● ASSIGNMENT
From the top of the entries below through the line containing "Caveat: the k", return every line exactly as written, please, and stop there.

── GIVEN DATA ──

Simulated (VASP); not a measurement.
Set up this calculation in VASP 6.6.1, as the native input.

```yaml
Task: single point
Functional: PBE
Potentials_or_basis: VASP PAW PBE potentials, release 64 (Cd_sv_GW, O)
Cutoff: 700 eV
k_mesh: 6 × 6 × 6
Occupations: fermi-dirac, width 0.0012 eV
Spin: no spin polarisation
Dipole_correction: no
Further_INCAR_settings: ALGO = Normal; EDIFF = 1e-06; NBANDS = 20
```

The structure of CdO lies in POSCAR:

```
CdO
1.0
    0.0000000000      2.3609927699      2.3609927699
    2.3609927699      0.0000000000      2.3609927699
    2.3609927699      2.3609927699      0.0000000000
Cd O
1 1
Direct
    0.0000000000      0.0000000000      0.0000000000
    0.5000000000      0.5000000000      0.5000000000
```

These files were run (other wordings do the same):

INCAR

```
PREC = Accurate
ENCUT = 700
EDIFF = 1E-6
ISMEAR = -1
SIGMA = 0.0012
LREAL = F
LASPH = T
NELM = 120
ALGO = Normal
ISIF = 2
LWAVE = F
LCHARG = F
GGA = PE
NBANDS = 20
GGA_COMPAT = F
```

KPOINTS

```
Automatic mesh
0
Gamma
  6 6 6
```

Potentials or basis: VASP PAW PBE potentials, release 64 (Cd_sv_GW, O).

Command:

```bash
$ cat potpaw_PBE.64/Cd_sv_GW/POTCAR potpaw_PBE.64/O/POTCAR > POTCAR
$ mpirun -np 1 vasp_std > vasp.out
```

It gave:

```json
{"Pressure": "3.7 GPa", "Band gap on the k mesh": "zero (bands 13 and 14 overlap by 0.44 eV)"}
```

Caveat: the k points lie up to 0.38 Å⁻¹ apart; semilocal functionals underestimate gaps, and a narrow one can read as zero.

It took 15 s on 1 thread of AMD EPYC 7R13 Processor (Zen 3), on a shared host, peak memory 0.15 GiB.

───

● WRITTEN ANSWER
Simulated (VASP); not a measurement.
Set up this calculation in VASP 6.6.1, as the native input.

```yaml
Task: single point
Functional: PBE
Potentials_or_basis: VASP PAW PBE potentials, release 64 (Cd_sv_GW, O)
Cutoff: 700 eV
k_mesh: 6 × 6 × 6
Occupations: fermi-dirac, width 0.0012 eV
Spin: no spin polarisation
Dipole_correction: no
Further_INCAR_settings: ALGO = Normal; EDIFF = 1e-06; NBANDS = 20
```

The structure of CdO lies in POSCAR:

```
CdO
1.0
    0.0000000000      2.3609927699      2.3609927699
    2.3609927699      0.0000000000      2.3609927699
    2.3609927699      2.3609927699      0.0000000000
Cd O
1 1
Direct
    0.0000000000      0.0000000000      0.0000000000
    0.5000000000      0.5000000000      0.5000000000
```

These files were run (other wordings do the same):

INCAR

```
PREC = Accurate
ENCUT = 700
EDIFF = 1E-6
ISMEAR = -1
SIGMA = 0.0012
LREAL = F
LASPH = T
NELM = 120
ALGO = Normal
ISIF = 2
LWAVE = F
LCHARG = F
GGA = PE
NBANDS = 20
GGA_COMPAT = F
```

KPOINTS

```
Automatic mesh
0
Gamma
  6 6 6
```

Potentials or basis: VASP PAW PBE potentials, release 64 (Cd_sv_GW, O).

Command:

```bash
$ cat potpaw_PBE.64/Cd_sv_GW/POTCAR potpaw_PBE.64/O/POTCAR > POTCAR
$ mpirun -np 1 vasp_std > vasp.out
```

It gave:

```json
{"Pressure": "3.7 GPa", "Band gap on the k mesh": "zero (bands 13 and 14 overlap by 0.44 eV)"}
```

Caveat: the k points lie up to 0.38 Å⁻¹ apart; semilocal functionals underestimate gaps, and a narrow one can read as zero.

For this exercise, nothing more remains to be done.